## [Record set]
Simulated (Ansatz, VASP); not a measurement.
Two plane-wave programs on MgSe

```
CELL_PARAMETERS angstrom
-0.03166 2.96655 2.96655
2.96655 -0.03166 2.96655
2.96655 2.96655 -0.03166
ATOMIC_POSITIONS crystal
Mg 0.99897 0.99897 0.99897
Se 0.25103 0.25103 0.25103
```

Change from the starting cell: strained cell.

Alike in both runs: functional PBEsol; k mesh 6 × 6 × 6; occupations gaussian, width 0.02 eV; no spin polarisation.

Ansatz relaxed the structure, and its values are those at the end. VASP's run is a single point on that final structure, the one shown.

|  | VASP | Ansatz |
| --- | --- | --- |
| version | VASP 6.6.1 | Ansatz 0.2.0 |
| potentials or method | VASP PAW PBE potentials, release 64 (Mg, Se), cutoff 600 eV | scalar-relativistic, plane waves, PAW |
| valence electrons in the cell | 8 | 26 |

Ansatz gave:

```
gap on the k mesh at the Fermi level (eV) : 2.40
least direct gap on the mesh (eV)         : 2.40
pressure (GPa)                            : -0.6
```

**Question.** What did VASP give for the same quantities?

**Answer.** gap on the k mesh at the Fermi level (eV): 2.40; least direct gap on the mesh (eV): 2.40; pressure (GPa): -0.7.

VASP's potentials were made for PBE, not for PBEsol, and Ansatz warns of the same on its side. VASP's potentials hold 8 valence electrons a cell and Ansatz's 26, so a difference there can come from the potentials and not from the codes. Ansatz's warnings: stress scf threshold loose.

## [Task item]
Restate, word for word and with nothing added, the lines from the first line of the listing through the one where "waves, PAW |" stands.

## [Response area]
Simulated (Ansatz, VASP); not a measurement.
Two plane-wave programs on MgSe

```
CELL_PARAMETERS angstrom
-0.03166 2.96655 2.96655
2.96655 -0.03166 2.96655
2.96655 2.96655 -0.03166
ATOMIC_POSITIONS crystal
Mg 0.99897 0.99897 0.99897
Se 0.25103 0.25103 0.25103
```

Change from the starting cell: strained cell.

Alike in both runs: functional PBEsol; k mesh 6 × 6 × 6; occupations gaussian, width 0.02 eV; no spin polarisation.

Ansatz relaxed the structure, and its values are those at the end. VASP's run is a single point on that final structure, the one shown.

|  | VASP | Ansatz |
| --- | --- | --- |
| version | VASP 6.6.1 | Ansatz 0.2.0 |
| potentials or method | VASP PAW PBE potentials, release 64 (Mg, Se), cutoff 600 eV | scalar-relativistic, plane waves, PAW |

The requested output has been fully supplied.